# Task item:
Word for word, set down the listing that appears after this line.

# Supplied material:
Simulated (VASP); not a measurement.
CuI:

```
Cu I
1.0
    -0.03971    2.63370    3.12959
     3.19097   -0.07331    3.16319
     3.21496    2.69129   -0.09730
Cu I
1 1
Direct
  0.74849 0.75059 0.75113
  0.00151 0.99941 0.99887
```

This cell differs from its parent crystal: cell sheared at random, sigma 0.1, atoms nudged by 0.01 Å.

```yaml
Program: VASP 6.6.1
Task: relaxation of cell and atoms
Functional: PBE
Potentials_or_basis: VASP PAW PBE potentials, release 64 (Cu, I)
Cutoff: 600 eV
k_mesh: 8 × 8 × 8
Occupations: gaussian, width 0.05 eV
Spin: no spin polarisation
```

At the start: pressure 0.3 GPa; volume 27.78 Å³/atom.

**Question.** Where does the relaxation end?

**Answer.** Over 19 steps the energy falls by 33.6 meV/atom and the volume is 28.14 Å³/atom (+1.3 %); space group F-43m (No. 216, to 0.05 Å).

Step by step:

# Exercise response:
Simulated (VASP); not a measurement.
CuI:

```
Cu I
1.0
    -0.03971    2.63370    3.12959
     3.19097   -0.07331    3.16319
     3.21496    2.69129   -0.09730
Cu I
1 1
Direct
  0.74849 0.75059 0.75113
  0.00151 0.99941 0.99887
```

This cell differs from its parent crystal: cell sheared at random, sigma 0.1, atoms nudged by 0.01 Å.

```yaml
Program: VASP 6.6.1
Task: relaxation of cell and atoms
Functional: PBE
Potentials_or_basis: VASP PAW PBE potentials, release 64 (Cu, I)
Cutoff: 600 eV
k_mesh: 8 × 8 × 8
Occupations: gaussian, width 0.05 eV
Spin: no spin polarisation
```

At the start: pressure 0.3 GPa; volume 27.78 Å³/atom.

**Question.** Where does the relaxation end?

**Answer.** Over 19 steps the energy falls by 33.6 meV/atom and the volume is 28.14 Å³/atom (+1.3 %); space group F-43m (No. 216, to 0.05 Å).

Step by step:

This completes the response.